------------------------------------------------
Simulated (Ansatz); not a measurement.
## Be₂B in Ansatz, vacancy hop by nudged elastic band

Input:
------------------------------------------------

◆ **Assignment**: The response must consist solely of the lines from the top of the records through the line holding "## Be₂B in Ansatz, vacancy", copied word for word.

◆ **Written answer**:
Simulated (Ansatz); not a measurement.
## Be₂B in Ansatz, vacancy hop by nudged elastic band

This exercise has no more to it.